Provided material:
[Start of section]

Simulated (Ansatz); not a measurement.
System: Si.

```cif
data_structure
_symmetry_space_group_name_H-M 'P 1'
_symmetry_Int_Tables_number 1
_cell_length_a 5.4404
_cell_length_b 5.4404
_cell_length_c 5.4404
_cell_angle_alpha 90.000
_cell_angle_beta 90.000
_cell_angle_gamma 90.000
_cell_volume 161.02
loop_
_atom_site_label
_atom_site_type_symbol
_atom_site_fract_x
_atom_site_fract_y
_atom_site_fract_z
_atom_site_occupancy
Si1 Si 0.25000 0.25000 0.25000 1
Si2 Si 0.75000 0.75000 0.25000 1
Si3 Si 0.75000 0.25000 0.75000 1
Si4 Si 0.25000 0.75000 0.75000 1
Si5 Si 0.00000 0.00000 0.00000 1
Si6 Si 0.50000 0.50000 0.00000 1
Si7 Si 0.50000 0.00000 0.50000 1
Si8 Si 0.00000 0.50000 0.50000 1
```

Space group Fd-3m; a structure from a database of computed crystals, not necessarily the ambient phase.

[End of section]

Requirement: Retype the records exactly.

Problem solution:
Simulated (Ansatz); not a measurement.
System: Si.

```cif
data_structure
_symmetry_space_group_name_H-M 'P 1'
_symmetry_Int_Tables_number 1
_cell_length_a 5.4404
_cell_length_b 5.4404
_cell_length_c 5.4404
_cell_angle_alpha 90.000
_cell_angle_beta 90.000
_cell_angle_gamma 90.000
_cell_volume 161.02
loop_
_atom_site_label
_atom_site_type_symbol
_atom_site_fract_x
_atom_site_fract_y
_atom_site_fract_z
_atom_site_occupancy
Si1 Si 0.25000 0.25000 0.25000 1
Si2 Si 0.75000 0.75000 0.25000 1
Si3 Si 0.75000 0.25000 0.75000 1
Si4 Si 0.25000 0.75000 0.75000 1
Si5 Si 0.00000 0.00000 0.00000 1
Si6 Si 0.50000 0.50000 0.00000 1
Si7 Si 0.50000 0.00000 0.50000 1
Si8 Si 0.00000 0.50000 0.50000 1
```

Space group Fd-3m; a structure from a database of computed crystals, not necessarily the ambient phase.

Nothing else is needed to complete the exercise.